▶ [PROVIDED INFORMATION]:
- - - - - - -
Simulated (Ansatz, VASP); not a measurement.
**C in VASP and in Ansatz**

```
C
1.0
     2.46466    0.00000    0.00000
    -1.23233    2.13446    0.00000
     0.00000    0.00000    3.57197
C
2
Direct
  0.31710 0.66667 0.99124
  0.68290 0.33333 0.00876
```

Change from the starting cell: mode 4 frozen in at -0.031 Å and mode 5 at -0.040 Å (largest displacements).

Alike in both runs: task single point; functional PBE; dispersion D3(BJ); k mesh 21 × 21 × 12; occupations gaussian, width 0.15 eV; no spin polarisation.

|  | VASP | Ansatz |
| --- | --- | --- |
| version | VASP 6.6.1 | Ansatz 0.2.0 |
- - - - - - -

▶ [WORK REQUEST]:
Your job is to print all of the material again, word for word.

▶ [RESPONSE AREA]:
Simulated (Ansatz, VASP); not a measurement.
**C in VASP and in Ansatz**

```
C
1.0
     2.46466    0.00000    0.00000
    -1.23233    2.13446    0.00000
     0.00000    0.00000    3.57197
C
2
Direct
  0.31710 0.66667 0.99124
  0.68290 0.33333 0.00876
```

Change from the starting cell: mode 4 frozen in at -0.031 Å and mode 5 at -0.040 Å (largest displacements).

Alike in both runs: task single point; functional PBE; dispersion D3(BJ); k mesh 21 × 21 × 12; occupations gaussian, width 0.15 eV; no spin polarisation.

|  | VASP | Ansatz |
| --- | --- | --- |
| version | VASP 6.6.1 | Ansatz 0.2.0 |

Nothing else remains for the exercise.